* _Excerpted data_:
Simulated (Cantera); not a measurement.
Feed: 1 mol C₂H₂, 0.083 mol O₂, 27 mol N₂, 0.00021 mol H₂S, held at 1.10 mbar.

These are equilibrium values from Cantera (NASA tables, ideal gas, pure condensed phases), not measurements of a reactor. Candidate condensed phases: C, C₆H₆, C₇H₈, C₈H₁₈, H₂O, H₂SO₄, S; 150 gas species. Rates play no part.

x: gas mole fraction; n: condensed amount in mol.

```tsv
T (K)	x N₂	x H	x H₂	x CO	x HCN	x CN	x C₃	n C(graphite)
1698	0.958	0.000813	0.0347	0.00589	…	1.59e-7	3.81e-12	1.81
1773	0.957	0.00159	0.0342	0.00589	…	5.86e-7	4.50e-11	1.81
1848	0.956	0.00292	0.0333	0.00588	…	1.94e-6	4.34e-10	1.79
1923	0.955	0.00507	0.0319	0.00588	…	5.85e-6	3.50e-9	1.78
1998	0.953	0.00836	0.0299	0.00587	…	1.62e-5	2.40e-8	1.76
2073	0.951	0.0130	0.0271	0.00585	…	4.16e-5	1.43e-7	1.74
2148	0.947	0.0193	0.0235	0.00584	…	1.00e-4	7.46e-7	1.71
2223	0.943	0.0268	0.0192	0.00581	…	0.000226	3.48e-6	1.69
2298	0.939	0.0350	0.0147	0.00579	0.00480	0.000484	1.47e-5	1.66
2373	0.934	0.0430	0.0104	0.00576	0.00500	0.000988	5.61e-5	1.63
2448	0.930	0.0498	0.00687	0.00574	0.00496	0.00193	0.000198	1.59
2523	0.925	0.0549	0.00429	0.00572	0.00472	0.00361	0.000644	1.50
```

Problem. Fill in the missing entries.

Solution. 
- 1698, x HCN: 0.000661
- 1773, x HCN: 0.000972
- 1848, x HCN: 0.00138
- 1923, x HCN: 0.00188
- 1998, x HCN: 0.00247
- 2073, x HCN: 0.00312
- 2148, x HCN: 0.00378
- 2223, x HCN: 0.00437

* _Task item_:
Output exactly the lines of the records from the first through the one bearing "These are equilibrium", both ends included.

* _Task solution_:
Simulated (Cantera); not a measurement.
Feed: 1 mol C₂H₂, 0.083 mol O₂, 27 mol N₂, 0.00021 mol H₂S, held at 1.10 mbar.

These are equilibrium values from Cantera (NASA tables, ideal gas, pure condensed phases), not measurements of a reactor. Candidate condensed phases: C, C₆H₆, C₇H₈, C₈H₁₈, H₂O, H₂SO₄, S; 150 gas species. Rates play no part.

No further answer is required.